-- Opening Marker --
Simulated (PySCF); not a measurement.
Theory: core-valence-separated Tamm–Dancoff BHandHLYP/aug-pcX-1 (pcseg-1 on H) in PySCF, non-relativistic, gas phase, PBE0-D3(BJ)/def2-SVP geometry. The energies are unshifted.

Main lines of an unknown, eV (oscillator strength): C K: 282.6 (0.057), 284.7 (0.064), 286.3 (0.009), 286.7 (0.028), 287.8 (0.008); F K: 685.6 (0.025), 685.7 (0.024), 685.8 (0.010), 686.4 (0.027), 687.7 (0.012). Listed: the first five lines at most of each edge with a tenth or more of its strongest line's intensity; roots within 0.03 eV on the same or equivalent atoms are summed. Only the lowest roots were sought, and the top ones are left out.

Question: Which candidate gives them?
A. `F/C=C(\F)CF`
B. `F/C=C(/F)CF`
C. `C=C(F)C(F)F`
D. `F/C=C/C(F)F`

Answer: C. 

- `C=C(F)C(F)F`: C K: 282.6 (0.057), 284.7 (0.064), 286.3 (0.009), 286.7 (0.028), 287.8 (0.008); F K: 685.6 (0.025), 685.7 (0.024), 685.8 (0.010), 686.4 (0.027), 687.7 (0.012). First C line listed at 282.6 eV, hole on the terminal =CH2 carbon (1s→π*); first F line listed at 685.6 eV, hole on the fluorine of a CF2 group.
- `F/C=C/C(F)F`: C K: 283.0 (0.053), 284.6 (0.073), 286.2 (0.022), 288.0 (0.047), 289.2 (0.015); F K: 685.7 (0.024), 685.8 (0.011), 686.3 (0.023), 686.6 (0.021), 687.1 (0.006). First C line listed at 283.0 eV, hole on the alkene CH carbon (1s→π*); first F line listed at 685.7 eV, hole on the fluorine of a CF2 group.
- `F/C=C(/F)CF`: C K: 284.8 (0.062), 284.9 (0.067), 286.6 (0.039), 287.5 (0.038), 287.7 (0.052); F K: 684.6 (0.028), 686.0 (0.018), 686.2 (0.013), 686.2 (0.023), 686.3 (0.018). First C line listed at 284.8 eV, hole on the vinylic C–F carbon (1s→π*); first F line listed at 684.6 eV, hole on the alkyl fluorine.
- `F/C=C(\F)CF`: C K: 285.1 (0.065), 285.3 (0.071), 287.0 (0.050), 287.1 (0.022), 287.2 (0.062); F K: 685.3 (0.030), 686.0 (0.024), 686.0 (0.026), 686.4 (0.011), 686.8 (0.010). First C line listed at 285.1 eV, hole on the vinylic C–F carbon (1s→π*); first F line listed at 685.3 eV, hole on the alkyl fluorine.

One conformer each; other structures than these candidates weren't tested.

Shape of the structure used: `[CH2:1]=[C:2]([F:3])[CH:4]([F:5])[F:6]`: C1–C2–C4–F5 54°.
-- Closing Marker --

## REQUIREMENT
The answer must be a verbatim transcription of the entries above, from the first line through the line that contains "Theory: core-valence-separated Tamm–Dancoff", and nothing more.

## WRITTEN REPLY
Simulated (PySCF); not a measurement.
Theory: core-valence-separated Tamm–Dancoff BHandHLYP/aug-pcX-1 (pcseg-1 on H) in PySCF, non-relativistic, gas phase, PBE0-D3(BJ)/def2-SVP geometry. The energies are unshifted.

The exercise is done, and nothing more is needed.